★ ★ ★ ★

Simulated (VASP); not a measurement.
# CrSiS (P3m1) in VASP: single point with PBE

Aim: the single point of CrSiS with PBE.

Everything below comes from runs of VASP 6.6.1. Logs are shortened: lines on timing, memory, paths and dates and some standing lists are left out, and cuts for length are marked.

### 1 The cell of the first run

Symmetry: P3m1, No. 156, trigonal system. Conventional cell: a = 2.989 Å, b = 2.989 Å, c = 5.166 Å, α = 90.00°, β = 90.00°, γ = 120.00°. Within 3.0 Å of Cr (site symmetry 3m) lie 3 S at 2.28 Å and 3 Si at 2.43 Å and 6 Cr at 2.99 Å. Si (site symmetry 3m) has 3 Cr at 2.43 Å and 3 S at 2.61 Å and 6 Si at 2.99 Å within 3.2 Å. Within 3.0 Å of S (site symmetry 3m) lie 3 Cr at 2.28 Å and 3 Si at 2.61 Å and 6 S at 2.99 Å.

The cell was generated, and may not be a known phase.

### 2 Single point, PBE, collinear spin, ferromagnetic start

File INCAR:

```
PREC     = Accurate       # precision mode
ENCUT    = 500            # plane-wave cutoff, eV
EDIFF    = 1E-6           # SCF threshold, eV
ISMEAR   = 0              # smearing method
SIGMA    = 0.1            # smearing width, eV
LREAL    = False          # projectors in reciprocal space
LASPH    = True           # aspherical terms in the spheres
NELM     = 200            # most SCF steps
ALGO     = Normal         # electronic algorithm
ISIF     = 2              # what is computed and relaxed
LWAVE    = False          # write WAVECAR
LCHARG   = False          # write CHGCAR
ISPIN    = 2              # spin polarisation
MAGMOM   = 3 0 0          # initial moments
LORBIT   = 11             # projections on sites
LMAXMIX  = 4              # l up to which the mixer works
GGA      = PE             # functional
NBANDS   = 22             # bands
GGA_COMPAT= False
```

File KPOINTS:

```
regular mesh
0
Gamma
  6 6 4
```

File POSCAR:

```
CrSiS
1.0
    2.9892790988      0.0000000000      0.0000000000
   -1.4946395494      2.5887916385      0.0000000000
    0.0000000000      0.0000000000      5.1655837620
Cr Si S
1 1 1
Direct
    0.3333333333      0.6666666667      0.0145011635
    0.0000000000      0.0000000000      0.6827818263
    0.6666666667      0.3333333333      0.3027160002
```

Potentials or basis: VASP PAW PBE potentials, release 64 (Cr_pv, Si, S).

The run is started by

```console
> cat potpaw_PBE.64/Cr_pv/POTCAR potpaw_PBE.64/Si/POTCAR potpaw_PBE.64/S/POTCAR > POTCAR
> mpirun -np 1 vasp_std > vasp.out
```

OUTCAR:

★ ★ ★ ★

* [Work order]: Output exactly the span of lines beginning at the first line of the records and ending at the line that holds "### 1 The cell of the first run", inclusive, with no other text.

* [Task solution]:
Simulated (VASP); not a measurement.
# CrSiS (P3m1) in VASP: single point with PBE

Aim: the single point of CrSiS with PBE.

Everything below comes from runs of VASP 6.6.1. Logs are shortened: lines on timing, memory, paths and dates and some standing lists are left out, and cuts for length are marked.

### 1 The cell of the first run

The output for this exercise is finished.